WORK INSTRUCTION>
Word for word, repeat each of the records below.

[[ DATA UNDER STUDY, beginning ]]

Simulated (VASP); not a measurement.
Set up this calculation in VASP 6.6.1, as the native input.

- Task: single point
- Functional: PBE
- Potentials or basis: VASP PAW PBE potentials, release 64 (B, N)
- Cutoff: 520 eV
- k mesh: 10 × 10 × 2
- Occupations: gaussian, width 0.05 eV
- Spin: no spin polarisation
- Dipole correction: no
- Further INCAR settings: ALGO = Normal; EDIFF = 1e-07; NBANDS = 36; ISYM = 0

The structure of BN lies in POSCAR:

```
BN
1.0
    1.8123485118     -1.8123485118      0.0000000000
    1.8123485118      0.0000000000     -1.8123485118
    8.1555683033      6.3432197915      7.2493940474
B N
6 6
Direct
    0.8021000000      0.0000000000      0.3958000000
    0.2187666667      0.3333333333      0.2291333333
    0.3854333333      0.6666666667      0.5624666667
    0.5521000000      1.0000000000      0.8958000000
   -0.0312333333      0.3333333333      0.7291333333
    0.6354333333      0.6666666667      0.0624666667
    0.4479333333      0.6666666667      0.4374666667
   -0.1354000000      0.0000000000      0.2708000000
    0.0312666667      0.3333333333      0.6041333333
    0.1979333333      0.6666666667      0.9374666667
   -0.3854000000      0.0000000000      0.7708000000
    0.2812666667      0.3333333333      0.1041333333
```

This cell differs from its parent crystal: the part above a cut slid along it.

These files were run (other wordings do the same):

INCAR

[[ DATA UNDER STUDY, end ]]

PROBLEM SOLUTION>
Simulated (VASP); not a measurement.
Set up this calculation in VASP 6.6.1, as the native input.

- Task: single point
- Functional: PBE
- Potentials or basis: VASP PAW PBE potentials, release 64 (B, N)
- Cutoff: 520 eV
- k mesh: 10 × 10 × 2
- Occupations: gaussian, width 0.05 eV
- Spin: no spin polarisation
- Dipole correction: no
- Further INCAR settings: ALGO = Normal; EDIFF = 1e-07; NBANDS = 36; ISYM = 0

The structure of BN lies in POSCAR:

```
BN
1.0
    1.8123485118     -1.8123485118      0.0000000000
    1.8123485118      0.0000000000     -1.8123485118
    8.1555683033      6.3432197915      7.2493940474
B N
6 6
Direct
    0.8021000000      0.0000000000      0.3958000000
    0.2187666667      0.3333333333      0.2291333333
    0.3854333333      0.6666666667      0.5624666667
    0.5521000000      1.0000000000      0.8958000000
   -0.0312333333      0.3333333333      0.7291333333
    0.6354333333      0.6666666667      0.0624666667
    0.4479333333      0.6666666667      0.4374666667
   -0.1354000000      0.0000000000      0.2708000000
    0.0312666667      0.3333333333      0.6041333333
    0.1979333333      0.6666666667      0.9374666667
   -0.3854000000      0.0000000000      0.7708000000
    0.2812666667      0.3333333333      0.1041333333
```

This cell differs from its parent crystal: the part above a cut slid along it.

These files were run (other wordings do the same):

INCAR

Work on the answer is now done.